WORK INSTRUCTION:
The lines from the top of the data down to the line with "The values are" should be repeated exactly, both ends included.

** Opening RECORD EXCERPTS block **
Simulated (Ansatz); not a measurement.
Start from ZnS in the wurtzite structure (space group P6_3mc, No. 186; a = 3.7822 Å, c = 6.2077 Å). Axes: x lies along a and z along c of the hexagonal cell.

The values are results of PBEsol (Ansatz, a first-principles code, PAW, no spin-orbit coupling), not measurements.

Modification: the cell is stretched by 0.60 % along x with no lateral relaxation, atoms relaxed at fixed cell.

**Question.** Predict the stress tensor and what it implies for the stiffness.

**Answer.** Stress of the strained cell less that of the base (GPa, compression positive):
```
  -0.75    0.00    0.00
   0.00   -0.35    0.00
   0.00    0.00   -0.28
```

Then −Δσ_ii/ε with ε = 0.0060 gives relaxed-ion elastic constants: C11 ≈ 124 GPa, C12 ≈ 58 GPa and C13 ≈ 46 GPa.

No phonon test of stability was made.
** Closing RECORD EXCERPTS block **

RESPONSE:
Simulated (Ansatz); not a measurement.
Start from ZnS in the wurtzite structure (space group P6_3mc, No. 186; a = 3.7822 Å, c = 6.2077 Å). Axes: x lies along a and z along c of the hexagonal cell.

The values are results of PBEsol (Ansatz, a first-principles code, PAW, no spin-orbit coupling), not measurements.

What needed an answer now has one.